- **WORK REQUEST**: Output the whole listing again, exactly as it reads.

- **DATASET CONTENT**:
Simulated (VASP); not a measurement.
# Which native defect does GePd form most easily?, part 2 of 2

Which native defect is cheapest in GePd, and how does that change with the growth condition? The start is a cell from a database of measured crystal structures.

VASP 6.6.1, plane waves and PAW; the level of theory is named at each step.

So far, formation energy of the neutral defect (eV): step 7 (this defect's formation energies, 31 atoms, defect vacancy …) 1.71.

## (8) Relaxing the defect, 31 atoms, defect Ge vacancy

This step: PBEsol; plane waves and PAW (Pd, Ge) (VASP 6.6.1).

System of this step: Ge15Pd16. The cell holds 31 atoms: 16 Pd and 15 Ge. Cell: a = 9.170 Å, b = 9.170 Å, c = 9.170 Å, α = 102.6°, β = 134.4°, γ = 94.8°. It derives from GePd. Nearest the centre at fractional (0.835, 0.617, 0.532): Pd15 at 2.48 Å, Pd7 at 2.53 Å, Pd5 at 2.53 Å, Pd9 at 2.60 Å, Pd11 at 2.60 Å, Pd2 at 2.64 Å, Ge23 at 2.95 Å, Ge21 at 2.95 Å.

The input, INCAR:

- **TASK SOLUTION**:
Simulated (VASP); not a measurement.
# Which native defect does GePd form most easily?, part 2 of 2

Which native defect is cheapest in GePd, and how does that change with the growth condition? The start is a cell from a database of measured crystal structures.

VASP 6.6.1, plane waves and PAW; the level of theory is named at each step.

So far, formation energy of the neutral defect (eV): step 7 (this defect's formation energies, 31 atoms, defect vacancy …) 1.71.

## (8) Relaxing the defect, 31 atoms, defect Ge vacancy

This step: PBEsol; plane waves and PAW (Pd, Ge) (VASP 6.6.1).

System of this step: Ge15Pd16. The cell holds 31 atoms: 16 Pd and 15 Ge. Cell: a = 9.170 Å, b = 9.170 Å, c = 9.170 Å, α = 102.6°, β = 134.4°, γ = 94.8°. It derives from GePd. Nearest the centre at fractional (0.835, 0.617, 0.532): Pd15 at 2.48 Å, Pd7 at 2.53 Å, Pd5 at 2.53 Å, Pd9 at 2.60 Å, Pd11 at 2.60 Å, Pd2 at 2.64 Å, Ge23 at 2.95 Å, Ge21 at 2.95 Å.

The input, INCAR:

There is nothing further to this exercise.